■ **Work item**:
Copy out every entry precisely.

Material supplied: Begin

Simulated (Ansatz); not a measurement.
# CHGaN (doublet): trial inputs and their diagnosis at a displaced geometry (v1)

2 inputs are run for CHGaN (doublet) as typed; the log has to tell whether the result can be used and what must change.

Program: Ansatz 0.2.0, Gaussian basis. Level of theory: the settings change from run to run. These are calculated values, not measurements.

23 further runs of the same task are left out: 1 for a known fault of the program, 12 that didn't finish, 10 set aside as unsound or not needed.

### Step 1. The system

Material supplied: End

■ **Answer area**:
Simulated (Ansatz); not a measurement.
# CHGaN (doublet): trial inputs and their diagnosis at a displaced geometry (v1)

2 inputs are run for CHGaN (doublet) as typed; the log has to tell whether the result can be used and what must change.

Program: Ansatz 0.2.0, Gaussian basis. Level of theory: the settings change from run to run. These are calculated values, not measurements.

23 further runs of the same task are left out: 1 for a known fault of the program, 12 that didn't finish, 10 set aside as unsound or not needed.

### Step 1. The system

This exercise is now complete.